Dataset records:
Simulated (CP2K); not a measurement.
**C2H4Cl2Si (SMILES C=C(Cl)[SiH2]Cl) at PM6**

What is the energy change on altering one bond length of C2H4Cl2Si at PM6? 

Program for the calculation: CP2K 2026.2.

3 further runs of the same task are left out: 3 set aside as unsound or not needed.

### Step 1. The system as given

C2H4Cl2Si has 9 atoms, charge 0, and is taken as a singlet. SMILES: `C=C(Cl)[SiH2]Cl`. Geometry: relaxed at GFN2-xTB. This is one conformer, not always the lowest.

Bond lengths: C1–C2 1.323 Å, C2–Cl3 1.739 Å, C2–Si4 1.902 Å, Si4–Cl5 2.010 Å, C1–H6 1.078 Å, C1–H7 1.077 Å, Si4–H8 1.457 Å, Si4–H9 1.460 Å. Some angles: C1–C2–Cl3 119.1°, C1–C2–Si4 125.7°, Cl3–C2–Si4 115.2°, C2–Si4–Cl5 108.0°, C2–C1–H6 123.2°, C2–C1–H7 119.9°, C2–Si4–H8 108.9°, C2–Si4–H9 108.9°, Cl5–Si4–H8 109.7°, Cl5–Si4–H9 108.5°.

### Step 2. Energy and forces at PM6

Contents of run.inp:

Assignment: Print the listing above from its first line through the line with "Bond lengths: C1–C2", and stop there.

Answer space:
Simulated (CP2K); not a measurement.
**C2H4Cl2Si (SMILES C=C(Cl)[SiH2]Cl) at PM6**

What is the energy change on altering one bond length of C2H4Cl2Si at PM6? 

Program for the calculation: CP2K 2026.2.

3 further runs of the same task are left out: 3 set aside as unsound or not needed.

### Step 1. The system as given

C2H4Cl2Si has 9 atoms, charge 0, and is taken as a singlet. SMILES: `C=C(Cl)[SiH2]Cl`. Geometry: relaxed at GFN2-xTB. This is one conformer, not always the lowest.

Bond lengths: C1–C2 1.323 Å, C2–Cl3 1.739 Å, C2–Si4 1.902 Å, Si4–Cl5 2.010 Å, C1–H6 1.078 Å, C1–H7 1.077 Å, Si4–H8 1.457 Å, Si4–H9 1.460 Å. Some angles: C1–C2–Cl3 119.1°, C1–C2–Si4 125.7°, Cl3–C2–Si4 115.2°, C2–Si4–Cl5 108.0°, C2–C1–H6 123.2°, C2–C1–H7 119.9°, C2–Si4–H8 108.9°, C2–Si4–H9 108.9°, Cl5–Si4–H8 109.7°, Cl5–Si4–H9 108.5°.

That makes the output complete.